→ **DATA SECTION**
■ ■ ■ ■ ■ ■ ■

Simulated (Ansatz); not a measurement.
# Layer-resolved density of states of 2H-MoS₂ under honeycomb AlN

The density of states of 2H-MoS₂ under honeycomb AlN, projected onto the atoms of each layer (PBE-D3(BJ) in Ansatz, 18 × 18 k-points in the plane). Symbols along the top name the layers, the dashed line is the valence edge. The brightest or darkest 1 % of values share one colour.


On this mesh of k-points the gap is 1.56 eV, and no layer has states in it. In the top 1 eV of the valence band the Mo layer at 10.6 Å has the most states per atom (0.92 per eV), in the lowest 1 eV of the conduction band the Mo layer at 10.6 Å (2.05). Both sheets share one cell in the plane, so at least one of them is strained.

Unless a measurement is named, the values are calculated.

■ ■ ■ ■ ■ ■ ■

→ **REQUIREMENT**
In your answer, repeat each line of the material word for word.

→ **WRITTEN RESPONSE**
Simulated (Ansatz); not a measurement.
# Layer-resolved density of states of 2H-MoS₂ under honeycomb AlN

The density of states of 2H-MoS₂ under honeycomb AlN, projected onto the atoms of each layer (PBE-D3(BJ) in Ansatz, 18 × 18 k-points in the plane). Symbols along the top name the layers, the dashed line is the valence edge. The brightest or darkest 1 % of values share one colour.


On this mesh of k-points the gap is 1.56 eV, and no layer has states in it. In the top 1 eV of the valence band the Mo layer at 10.6 Å has the most states per atom (0.92 per eV), in the lowest 1 eV of the conduction band the Mo layer at 10.6 Å (2.05). Both sheets share one cell in the plane, so at least one of them is strained.

Unless a measurement is named, the values are calculated.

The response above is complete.